- Opening Delimiter -
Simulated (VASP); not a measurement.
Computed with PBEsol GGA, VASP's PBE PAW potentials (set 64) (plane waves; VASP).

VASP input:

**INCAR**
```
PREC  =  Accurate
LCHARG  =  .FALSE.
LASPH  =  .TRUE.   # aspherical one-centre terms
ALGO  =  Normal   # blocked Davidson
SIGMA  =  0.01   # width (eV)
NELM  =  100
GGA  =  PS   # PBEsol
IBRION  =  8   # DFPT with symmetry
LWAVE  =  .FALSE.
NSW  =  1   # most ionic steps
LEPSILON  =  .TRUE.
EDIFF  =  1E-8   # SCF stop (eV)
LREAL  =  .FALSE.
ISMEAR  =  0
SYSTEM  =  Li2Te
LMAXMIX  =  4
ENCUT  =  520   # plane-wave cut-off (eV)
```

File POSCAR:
- Closing Delimiter -

# [Task item]
Copy every record verbatim.

# [Task solution]
Simulated (VASP); not a measurement.
Computed with PBEsol GGA, VASP's PBE PAW potentials (set 64) (plane waves; VASP).

VASP input:

**INCAR**
```
PREC  =  Accurate
LCHARG  =  .FALSE.
LASPH  =  .TRUE.   # aspherical one-centre terms
ALGO  =  Normal   # blocked Davidson
SIGMA  =  0.01   # width (eV)
NELM  =  100
GGA  =  PS   # PBEsol
IBRION  =  8   # DFPT with symmetry
LWAVE  =  .FALSE.
NSW  =  1   # most ionic steps
LEPSILON  =  .TRUE.
EDIFF  =  1E-8   # SCF stop (eV)
LREAL  =  .FALSE.
ISMEAR  =  0
SYSTEM  =  Li2Te
LMAXMIX  =  4
ENCUT  =  520   # plane-wave cut-off (eV)
```

File POSCAR:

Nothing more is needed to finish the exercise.